▸ **Provided data**
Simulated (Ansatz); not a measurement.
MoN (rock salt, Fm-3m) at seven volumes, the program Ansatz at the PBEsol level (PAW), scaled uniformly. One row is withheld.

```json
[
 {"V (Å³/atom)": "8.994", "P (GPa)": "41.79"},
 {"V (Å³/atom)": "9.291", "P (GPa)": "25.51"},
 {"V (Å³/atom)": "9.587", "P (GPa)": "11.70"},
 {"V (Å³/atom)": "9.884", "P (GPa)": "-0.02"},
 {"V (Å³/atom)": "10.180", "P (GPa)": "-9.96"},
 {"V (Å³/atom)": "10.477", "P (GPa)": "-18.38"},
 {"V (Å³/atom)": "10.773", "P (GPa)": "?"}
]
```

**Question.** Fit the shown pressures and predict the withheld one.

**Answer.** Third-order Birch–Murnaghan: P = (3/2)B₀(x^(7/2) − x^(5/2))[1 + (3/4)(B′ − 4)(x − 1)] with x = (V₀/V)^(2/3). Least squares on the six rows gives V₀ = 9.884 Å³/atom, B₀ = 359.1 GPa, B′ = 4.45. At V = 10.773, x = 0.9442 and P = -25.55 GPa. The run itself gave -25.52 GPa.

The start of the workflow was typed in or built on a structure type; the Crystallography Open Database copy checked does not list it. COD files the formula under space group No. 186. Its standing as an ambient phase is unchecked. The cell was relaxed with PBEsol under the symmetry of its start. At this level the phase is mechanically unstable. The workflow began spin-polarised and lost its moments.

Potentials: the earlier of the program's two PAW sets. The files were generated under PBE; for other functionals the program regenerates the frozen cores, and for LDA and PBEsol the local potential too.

▸ **Required action**
Reproduce the full set of entries above exactly, without dropping a line.

▸ **Your response**
Simulated (Ansatz); not a measurement.
MoN (rock salt, Fm-3m) at seven volumes, the program Ansatz at the PBEsol level (PAW), scaled uniformly. One row is withheld.

```json
[
 {"V (Å³/atom)": "8.994", "P (GPa)": "41.79"},
 {"V (Å³/atom)": "9.291", "P (GPa)": "25.51"},
 {"V (Å³/atom)": "9.587", "P (GPa)": "11.70"},
 {"V (Å³/atom)": "9.884", "P (GPa)": "-0.02"},
 {"V (Å³/atom)": "10.180", "P (GPa)": "-9.96"},
 {"V (Å³/atom)": "10.477", "P (GPa)": "-18.38"},
 {"V (Å³/atom)": "10.773", "P (GPa)": "?"}
]
```

**Question.** Fit the shown pressures and predict the withheld one.

**Answer.** Third-order Birch–Murnaghan: P = (3/2)B₀(x^(7/2) − x^(5/2))[1 + (3/4)(B′ − 4)(x − 1)] with x = (V₀/V)^(2/3). Least squares on the six rows gives V₀ = 9.884 Å³/atom, B₀ = 359.1 GPa, B′ = 4.45. At V = 10.773, x = 0.9442 and P = -25.55 GPa. The run itself gave -25.52 GPa.

The start of the workflow was typed in or built on a structure type; the Crystallography Open Database copy checked does not list it. COD files the formula under space group No. 186. Its standing as an ambient phase is unchecked. The cell was relaxed with PBEsol under the symmetry of its start. At this level the phase is mechanically unstable. The workflow began spin-polarised and lost its moments.

Potentials: the earlier of the program's two PAW sets. The files were generated under PBE; for other functionals the program regenerates the frozen cores, and for LDA and PBEsol the local potential too.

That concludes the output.